## Given data
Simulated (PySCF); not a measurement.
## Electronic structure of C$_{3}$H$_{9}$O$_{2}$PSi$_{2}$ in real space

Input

## Work item
All entries should be transcribed verbatim.

## Response
Simulated (PySCF); not a measurement.
## Electronic structure of C$_{3}$H$_{9}$O$_{2}$PSi$_{2}$ in real space

Input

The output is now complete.